### [TASK ITEM]
Reproduce the records below word for word.

++++ DATA UNDER STUDY ++++

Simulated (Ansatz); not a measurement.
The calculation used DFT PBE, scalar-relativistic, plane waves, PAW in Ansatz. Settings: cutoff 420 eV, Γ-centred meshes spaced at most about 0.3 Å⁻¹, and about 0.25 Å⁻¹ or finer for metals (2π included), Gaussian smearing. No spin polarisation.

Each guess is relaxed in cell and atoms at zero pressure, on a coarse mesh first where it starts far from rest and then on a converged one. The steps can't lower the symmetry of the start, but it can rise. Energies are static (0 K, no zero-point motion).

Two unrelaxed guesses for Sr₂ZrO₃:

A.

++++

### [ANSWER SECTION]
Simulated (Ansatz); not a measurement.
The calculation used DFT PBE, scalar-relativistic, plane waves, PAW in Ansatz. Settings: cutoff 420 eV, Γ-centred meshes spaced at most about 0.3 Å⁻¹, and about 0.25 Å⁻¹ or finer for metals (2π included), Gaussian smearing. No spin polarisation.

Each guess is relaxed in cell and atoms at zero pressure, on a coarse mesh first where it starts far from rest and then on a converged one. The steps can't lower the symmetry of the start, but it can rise. Energies are static (0 K, no zero-point motion).

Two unrelaxed guesses for Sr₂ZrO₃:

A.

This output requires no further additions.